Work request: Quote the records below word for word, please, from the very first line through the one that contains "- S(6) from 14.9 to 29.8 mg/L, SI", and nothing beyond it.

= = = = =

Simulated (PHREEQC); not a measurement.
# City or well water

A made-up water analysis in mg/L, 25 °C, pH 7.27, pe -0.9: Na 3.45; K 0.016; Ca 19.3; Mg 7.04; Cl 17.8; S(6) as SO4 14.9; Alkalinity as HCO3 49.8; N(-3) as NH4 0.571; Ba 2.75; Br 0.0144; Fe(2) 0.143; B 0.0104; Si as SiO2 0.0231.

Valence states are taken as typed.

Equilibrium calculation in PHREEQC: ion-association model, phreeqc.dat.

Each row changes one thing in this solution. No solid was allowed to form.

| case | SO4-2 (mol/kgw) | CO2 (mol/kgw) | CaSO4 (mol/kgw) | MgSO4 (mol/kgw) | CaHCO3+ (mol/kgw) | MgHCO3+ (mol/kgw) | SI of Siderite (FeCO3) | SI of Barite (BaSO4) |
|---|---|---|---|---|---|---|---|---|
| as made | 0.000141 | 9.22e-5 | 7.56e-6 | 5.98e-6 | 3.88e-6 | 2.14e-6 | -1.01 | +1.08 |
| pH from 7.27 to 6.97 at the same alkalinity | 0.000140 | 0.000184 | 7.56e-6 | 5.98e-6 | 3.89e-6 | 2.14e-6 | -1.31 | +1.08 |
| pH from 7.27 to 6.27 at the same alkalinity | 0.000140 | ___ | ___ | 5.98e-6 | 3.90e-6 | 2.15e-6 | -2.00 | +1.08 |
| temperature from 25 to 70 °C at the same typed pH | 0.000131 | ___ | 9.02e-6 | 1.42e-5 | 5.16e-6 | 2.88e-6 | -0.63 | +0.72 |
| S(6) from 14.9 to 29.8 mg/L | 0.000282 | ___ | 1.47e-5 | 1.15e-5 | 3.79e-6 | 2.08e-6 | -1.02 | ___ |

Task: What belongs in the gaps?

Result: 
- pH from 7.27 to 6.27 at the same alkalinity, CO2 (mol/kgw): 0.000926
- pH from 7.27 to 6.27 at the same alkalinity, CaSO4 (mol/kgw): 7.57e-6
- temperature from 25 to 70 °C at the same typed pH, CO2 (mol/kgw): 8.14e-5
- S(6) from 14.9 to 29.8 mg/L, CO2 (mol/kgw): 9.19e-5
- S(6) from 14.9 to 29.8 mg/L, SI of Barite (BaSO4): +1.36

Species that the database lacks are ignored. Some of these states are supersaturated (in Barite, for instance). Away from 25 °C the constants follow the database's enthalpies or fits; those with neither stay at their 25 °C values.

= = = = =

Reply:
Simulated (PHREEQC); not a measurement.
# City or well water

A made-up water analysis in mg/L, 25 °C, pH 7.27, pe -0.9: Na 3.45; K 0.016; Ca 19.3; Mg 7.04; Cl 17.8; S(6) as SO4 14.9; Alkalinity as HCO3 49.8; N(-3) as NH4 0.571; Ba 2.75; Br 0.0144; Fe(2) 0.143; B 0.0104; Si as SiO2 0.0231.

Valence states are taken as typed.

Equilibrium calculation in PHREEQC: ion-association model, phreeqc.dat.

Each row changes one thing in this solution. No solid was allowed to form.

| case | SO4-2 (mol/kgw) | CO2 (mol/kgw) | CaSO4 (mol/kgw) | MgSO4 (mol/kgw) | CaHCO3+ (mol/kgw) | MgHCO3+ (mol/kgw) | SI of Siderite (FeCO3) | SI of Barite (BaSO4) |
|---|---|---|---|---|---|---|---|---|
| as made | 0.000141 | 9.22e-5 | 7.56e-6 | 5.98e-6 | 3.88e-6 | 2.14e-6 | -1.01 | +1.08 |
| pH from 7.27 to 6.97 at the same alkalinity | 0.000140 | 0.000184 | 7.56e-6 | 5.98e-6 | 3.89e-6 | 2.14e-6 | -1.31 | +1.08 |
| pH from 7.27 to 6.27 at the same alkalinity | 0.000140 | ___ | ___ | 5.98e-6 | 3.90e-6 | 2.15e-6 | -2.00 | +1.08 |
| temperature from 25 to 70 °C at the same typed pH | 0.000131 | ___ | 9.02e-6 | 1.42e-5 | 5.16e-6 | 2.88e-6 | -0.63 | +0.72 |
| S(6) from 14.9 to 29.8 mg/L | 0.000282 | ___ | 1.47e-5 | 1.15e-5 | 3.79e-6 | 2.08e-6 | -1.02 | ___ |

Task: What belongs in the gaps?

Result: 
- pH from 7.27 to 6.27 at the same alkalinity, CO2 (mol/kgw): 0.000926
- pH from 7.27 to 6.27 at the same alkalinity, CaSO4 (mol/kgw): 7.57e-6
- temperature from 25 to 70 °C at the same typed pH, CO2 (mol/kgw): 8.14e-5
- S(6) from 14.9 to 29.8 mg/L, CO2 (mol/kgw): 9.19e-5
- S(6) from 14.9 to 29.8 mg/L, SI of Barite (BaSO4): +1.36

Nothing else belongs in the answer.